■ Exercise
In the listing below, find the line with "## What a trial cell of AlRu4 relaxes into", then repeat exactly every line from the top through that one.

++++++++
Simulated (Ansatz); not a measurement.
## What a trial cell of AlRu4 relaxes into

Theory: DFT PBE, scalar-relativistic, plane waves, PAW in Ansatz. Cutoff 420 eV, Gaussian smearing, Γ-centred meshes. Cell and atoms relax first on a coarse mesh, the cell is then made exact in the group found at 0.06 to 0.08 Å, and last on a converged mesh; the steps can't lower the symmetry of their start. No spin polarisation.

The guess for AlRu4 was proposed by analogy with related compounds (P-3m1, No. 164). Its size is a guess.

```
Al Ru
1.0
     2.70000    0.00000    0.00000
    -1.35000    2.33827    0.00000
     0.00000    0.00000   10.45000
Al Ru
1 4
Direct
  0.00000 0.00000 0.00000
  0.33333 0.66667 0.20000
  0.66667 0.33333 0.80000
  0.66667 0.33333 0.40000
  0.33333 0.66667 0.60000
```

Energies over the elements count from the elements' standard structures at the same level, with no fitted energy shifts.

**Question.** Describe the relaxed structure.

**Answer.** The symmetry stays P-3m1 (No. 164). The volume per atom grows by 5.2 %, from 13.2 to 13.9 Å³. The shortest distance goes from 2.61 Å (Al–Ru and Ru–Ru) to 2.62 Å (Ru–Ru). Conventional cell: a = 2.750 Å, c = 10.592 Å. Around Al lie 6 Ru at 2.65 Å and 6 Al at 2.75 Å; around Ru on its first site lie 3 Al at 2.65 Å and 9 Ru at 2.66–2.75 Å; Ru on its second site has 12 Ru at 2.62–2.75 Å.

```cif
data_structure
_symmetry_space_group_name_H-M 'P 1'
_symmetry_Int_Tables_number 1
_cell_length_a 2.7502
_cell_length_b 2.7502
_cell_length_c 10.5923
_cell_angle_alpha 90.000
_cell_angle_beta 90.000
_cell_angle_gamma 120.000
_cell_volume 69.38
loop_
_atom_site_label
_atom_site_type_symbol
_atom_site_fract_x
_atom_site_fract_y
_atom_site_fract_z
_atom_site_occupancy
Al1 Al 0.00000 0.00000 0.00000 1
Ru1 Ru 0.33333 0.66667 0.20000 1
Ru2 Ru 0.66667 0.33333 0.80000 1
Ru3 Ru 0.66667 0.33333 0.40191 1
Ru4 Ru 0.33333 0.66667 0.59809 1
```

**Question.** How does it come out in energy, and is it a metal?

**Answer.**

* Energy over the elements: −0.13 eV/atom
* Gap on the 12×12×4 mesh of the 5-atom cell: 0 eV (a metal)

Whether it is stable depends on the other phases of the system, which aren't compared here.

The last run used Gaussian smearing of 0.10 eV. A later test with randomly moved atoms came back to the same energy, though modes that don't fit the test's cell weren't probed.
++++++++

■ Task response
Simulated (Ansatz); not a measurement.
## What a trial cell of AlRu4 relaxes into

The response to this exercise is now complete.